Segment Open

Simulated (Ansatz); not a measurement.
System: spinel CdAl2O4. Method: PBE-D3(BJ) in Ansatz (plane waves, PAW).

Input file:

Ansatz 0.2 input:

Segment Closed

WORK REQUEST
Word for word, every record must be given again.

WRITTEN SOLUTION
Simulated (Ansatz); not a measurement.
System: spinel CdAl2O4. Method: PBE-D3(BJ) in Ansatz (plane waves, PAW).

Input file:

Ansatz 0.2 input:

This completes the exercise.